_Recorded data_.
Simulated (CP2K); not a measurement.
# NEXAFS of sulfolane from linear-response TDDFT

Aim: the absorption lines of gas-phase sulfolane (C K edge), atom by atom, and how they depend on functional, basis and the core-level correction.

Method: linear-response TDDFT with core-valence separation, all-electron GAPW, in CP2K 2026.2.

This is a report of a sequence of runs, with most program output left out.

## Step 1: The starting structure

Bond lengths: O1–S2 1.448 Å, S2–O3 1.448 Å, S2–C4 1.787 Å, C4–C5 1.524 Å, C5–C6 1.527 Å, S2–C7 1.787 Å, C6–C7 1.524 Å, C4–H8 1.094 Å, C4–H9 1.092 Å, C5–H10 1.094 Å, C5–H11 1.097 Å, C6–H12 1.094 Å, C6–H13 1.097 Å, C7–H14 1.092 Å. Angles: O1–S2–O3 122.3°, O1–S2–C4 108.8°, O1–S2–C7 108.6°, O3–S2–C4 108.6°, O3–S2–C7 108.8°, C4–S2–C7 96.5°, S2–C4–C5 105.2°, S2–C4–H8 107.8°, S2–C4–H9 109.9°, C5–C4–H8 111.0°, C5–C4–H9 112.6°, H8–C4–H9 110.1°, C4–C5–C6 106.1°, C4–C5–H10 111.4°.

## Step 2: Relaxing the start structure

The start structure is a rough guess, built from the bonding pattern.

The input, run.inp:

_Work item_. Would you return the entries exactly as they stand?

_Your response_.
Simulated (CP2K); not a measurement.
# NEXAFS of sulfolane from linear-response TDDFT

Aim: the absorption lines of gas-phase sulfolane (C K edge), atom by atom, and how they depend on functional, basis and the core-level correction.

Method: linear-response TDDFT with core-valence separation, all-electron GAPW, in CP2K 2026.2.

This is a report of a sequence of runs, with most program output left out.

## Step 1: The starting structure

Bond lengths: O1–S2 1.448 Å, S2–O3 1.448 Å, S2–C4 1.787 Å, C4–C5 1.524 Å, C5–C6 1.527 Å, S2–C7 1.787 Å, C6–C7 1.524 Å, C4–H8 1.094 Å, C4–H9 1.092 Å, C5–H10 1.094 Å, C5–H11 1.097 Å, C6–H12 1.094 Å, C6–H13 1.097 Å, C7–H14 1.092 Å. Angles: O1–S2–O3 122.3°, O1–S2–C4 108.8°, O1–S2–C7 108.6°, O3–S2–C4 108.6°, O3–S2–C7 108.8°, C4–S2–C7 96.5°, S2–C4–C5 105.2°, S2–C4–H8 107.8°, S2–C4–H9 109.9°, C5–C4–H8 111.0°, C5–C4–H9 112.6°, H8–C4–H9 110.1°, C4–C5–C6 106.1°, C4–C5–H10 111.4°.

## Step 2: Relaxing the start structure

The start structure is a rough guess, built from the bonding pattern.

The input, run.inp:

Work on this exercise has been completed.